DATA SECTION -
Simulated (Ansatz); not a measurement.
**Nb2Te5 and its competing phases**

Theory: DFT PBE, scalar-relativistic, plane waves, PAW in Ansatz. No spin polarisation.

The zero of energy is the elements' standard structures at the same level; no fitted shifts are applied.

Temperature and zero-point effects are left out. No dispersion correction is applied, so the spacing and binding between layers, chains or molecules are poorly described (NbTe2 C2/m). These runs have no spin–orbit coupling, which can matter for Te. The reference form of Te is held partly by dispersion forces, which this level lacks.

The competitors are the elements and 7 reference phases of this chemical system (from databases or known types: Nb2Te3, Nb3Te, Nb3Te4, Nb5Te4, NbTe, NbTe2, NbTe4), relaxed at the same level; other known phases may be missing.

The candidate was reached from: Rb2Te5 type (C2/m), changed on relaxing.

WORK TASK - From the line that has "its competing phases**" through the line that has "The competitors are", copy every line exactly as it appears above, and leave out all others.

WRITTEN ANSWER -
**Nb2Te5 and its competing phases**

Theory: DFT PBE, scalar-relativistic, plane waves, PAW in Ansatz. No spin polarisation.

The zero of energy is the elements' standard structures at the same level; no fitted shifts are applied.

Temperature and zero-point effects are left out. No dispersion correction is applied, so the spacing and binding between layers, chains or molecules are poorly described (NbTe2 C2/m). These runs have no spin–orbit coupling, which can matter for Te. The reference form of Te is held partly by dispersion forces, which this level lacks.

The competitors are the elements and 7 reference phases of this chemical system (from databases or known types: Nb2Te3, Nb3Te, Nb3Te4, Nb5Te4, NbTe, NbTe2, NbTe4), relaxed at the same level; other known phases may be missing.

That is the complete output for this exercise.